◆ **EXERCISE**
Retype each entry. Leave every word as it is.

◆ **EXCERPTED DATA**
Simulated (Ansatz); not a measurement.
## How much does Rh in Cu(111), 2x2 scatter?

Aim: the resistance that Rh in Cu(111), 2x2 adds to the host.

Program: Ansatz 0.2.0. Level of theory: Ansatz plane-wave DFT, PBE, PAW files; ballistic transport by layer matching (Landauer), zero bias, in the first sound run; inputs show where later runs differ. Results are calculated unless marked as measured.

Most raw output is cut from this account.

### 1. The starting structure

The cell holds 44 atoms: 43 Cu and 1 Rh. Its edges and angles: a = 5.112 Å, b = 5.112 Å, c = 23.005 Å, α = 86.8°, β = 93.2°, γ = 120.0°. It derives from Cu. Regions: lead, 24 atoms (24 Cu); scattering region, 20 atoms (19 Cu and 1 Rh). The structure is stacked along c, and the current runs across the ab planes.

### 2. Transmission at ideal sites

◆ **WRITTEN REPLY**
Simulated (Ansatz); not a measurement.
## How much does Rh in Cu(111), 2x2 scatter?

Aim: the resistance that Rh in Cu(111), 2x2 adds to the host.

Program: Ansatz 0.2.0. Level of theory: Ansatz plane-wave DFT, PBE, PAW files; ballistic transport by layer matching (Landauer), zero bias, in the first sound run; inputs show where later runs differ. Results are calculated unless marked as measured.

Most raw output is cut from this account.

### 1. The starting structure

The cell holds 44 atoms: 43 Cu and 1 Rh. Its edges and angles: a = 5.112 Å, b = 5.112 Å, c = 23.005 Å, α = 86.8°, β = 93.2°, γ = 120.0°. It derives from Cu. Regions: lead, 24 atoms (24 Cu); scattering region, 20 atoms (19 Cu and 1 Rh). The structure is stacked along c, and the current runs across the ab planes.

### 2. Transmission at ideal sites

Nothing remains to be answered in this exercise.